#### Provided information
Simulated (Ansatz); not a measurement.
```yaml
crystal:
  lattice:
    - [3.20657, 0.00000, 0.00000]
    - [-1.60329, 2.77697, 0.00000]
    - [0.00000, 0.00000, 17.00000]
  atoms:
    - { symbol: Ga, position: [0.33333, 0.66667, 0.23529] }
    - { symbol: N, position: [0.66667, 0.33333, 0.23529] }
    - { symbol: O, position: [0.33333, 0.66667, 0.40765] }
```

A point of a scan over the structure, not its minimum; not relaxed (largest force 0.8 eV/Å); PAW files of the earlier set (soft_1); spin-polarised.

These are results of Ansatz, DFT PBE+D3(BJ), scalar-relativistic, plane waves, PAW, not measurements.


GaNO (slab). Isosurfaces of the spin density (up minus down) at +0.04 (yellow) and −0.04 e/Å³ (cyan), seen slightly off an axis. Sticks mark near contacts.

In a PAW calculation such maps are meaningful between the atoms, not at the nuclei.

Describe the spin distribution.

#### Exercise
Please write the entries out again exactly as they stand.

#### Written solution
Simulated (Ansatz); not a measurement.
```yaml
crystal:
  lattice:
    - [3.20657, 0.00000, 0.00000]
    - [-1.60329, 2.77697, 0.00000]
    - [0.00000, 0.00000, 17.00000]
  atoms:
    - { symbol: Ga, position: [0.33333, 0.66667, 0.23529] }
    - { symbol: N, position: [0.66667, 0.33333, 0.23529] }
    - { symbol: O, position: [0.33333, 0.66667, 0.40765] }
```

A point of a scan over the structure, not its minimum; not relaxed (largest force 0.8 eV/Å); PAW files of the earlier set (soft_1); spin-polarised.

These are results of Ansatz, DFT PBE+D3(BJ), scalar-relativistic, plane waves, PAW, not measurements.


GaNO (slab). Isosurfaces of the spin density (up minus down) at +0.04 (yellow) and −0.04 e/Å³ (cyan), seen slightly off an axis. Sticks mark near contacts.

In a PAW calculation such maps are meaningful between the atoms, not at the nuclei.

Describe the spin distribution.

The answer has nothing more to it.